- **WORK ORDER**
Only the lines from the beginning of the data below through the line that contains "gap 1.26 eV)." should be repeated, exactly as written.

- **EXCERPTED DATA**
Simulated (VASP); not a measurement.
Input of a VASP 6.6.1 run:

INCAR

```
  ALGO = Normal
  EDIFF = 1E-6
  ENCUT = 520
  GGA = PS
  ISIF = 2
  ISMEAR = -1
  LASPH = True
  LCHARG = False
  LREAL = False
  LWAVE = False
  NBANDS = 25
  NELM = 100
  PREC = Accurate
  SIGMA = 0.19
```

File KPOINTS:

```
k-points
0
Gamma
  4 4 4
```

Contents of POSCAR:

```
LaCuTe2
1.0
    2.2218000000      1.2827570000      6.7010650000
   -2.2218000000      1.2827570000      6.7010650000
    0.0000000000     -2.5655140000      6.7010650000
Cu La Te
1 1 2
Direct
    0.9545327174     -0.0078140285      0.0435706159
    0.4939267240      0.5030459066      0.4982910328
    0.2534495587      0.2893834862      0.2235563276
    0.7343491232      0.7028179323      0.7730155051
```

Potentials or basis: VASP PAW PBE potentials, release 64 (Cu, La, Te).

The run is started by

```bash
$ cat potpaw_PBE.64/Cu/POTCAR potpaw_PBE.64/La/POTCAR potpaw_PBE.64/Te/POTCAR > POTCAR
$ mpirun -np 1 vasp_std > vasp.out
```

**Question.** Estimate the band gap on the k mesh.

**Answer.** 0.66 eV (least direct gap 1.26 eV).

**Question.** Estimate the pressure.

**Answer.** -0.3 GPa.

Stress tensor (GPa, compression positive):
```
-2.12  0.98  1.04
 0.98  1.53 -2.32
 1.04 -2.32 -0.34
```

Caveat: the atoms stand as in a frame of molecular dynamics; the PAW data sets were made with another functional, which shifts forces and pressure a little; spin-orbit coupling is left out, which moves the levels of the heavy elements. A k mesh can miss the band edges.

- **YOUR SOLUTION**
Simulated (VASP); not a measurement.
Input of a VASP 6.6.1 run:

INCAR

```
  ALGO = Normal
  EDIFF = 1E-6
  ENCUT = 520
  GGA = PS
  ISIF = 2
  ISMEAR = -1
  LASPH = True
  LCHARG = False
  LREAL = False
  LWAVE = False
  NBANDS = 25
  NELM = 100
  PREC = Accurate
  SIGMA = 0.19
```

File KPOINTS:

```
k-points
0
Gamma
  4 4 4
```

Contents of POSCAR:

```
LaCuTe2
1.0
    2.2218000000      1.2827570000      6.7010650000
   -2.2218000000      1.2827570000      6.7010650000
    0.0000000000     -2.5655140000      6.7010650000
Cu La Te
1 1 2
Direct
    0.9545327174     -0.0078140285      0.0435706159
    0.4939267240      0.5030459066      0.4982910328
    0.2534495587      0.2893834862      0.2235563276
    0.7343491232      0.7028179323      0.7730155051
```

Potentials or basis: VASP PAW PBE potentials, release 64 (Cu, La, Te).

The run is started by

```bash
$ cat potpaw_PBE.64/Cu/POTCAR potpaw_PBE.64/La/POTCAR potpaw_PBE.64/Te/POTCAR > POTCAR
$ mpirun -np 1 vasp_std > vasp.out
```

**Question.** Estimate the band gap on the k mesh.

**Answer.** 0.66 eV (least direct gap 1.26 eV).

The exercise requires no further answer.